Beginning with the first line of the data below, extract each line up to and including the one containing "It is then changed". Copy them exactly and add nothing.

Segment Start: Data for review

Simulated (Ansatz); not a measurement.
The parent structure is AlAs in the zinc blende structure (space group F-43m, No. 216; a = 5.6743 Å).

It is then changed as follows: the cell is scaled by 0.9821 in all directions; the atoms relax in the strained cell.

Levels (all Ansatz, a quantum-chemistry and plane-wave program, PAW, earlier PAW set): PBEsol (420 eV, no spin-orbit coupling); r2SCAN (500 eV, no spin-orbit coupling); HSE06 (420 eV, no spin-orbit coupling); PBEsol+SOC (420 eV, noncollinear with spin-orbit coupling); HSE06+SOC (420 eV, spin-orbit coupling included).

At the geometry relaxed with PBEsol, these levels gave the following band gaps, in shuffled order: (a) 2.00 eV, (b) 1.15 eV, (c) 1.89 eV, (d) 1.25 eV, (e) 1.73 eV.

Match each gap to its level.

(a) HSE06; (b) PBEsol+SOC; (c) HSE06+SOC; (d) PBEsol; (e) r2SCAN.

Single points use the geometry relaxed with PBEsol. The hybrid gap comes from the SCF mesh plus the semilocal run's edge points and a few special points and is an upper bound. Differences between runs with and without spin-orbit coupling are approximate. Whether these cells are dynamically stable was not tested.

Segment End: Data for review

Task result:
Simulated (Ansatz); not a measurement.
The parent structure is AlAs in the zinc blende structure (space group F-43m, No. 216; a = 5.6743 Å).

It is then changed as follows: the cell is scaled by 0.9821 in all directions; the atoms relax in the strained cell.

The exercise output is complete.